**Action item**
With the records below as your source, retype each line exactly from the top down to the line that contains "ZrSi10N16 (a cell with a defect): single", and include that line.

**Entries supplied**
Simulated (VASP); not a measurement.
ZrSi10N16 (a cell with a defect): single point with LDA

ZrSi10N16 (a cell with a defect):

**Exercise output**
Simulated (VASP); not a measurement.
ZrSi10N16 (a cell with a defect): single point with LDA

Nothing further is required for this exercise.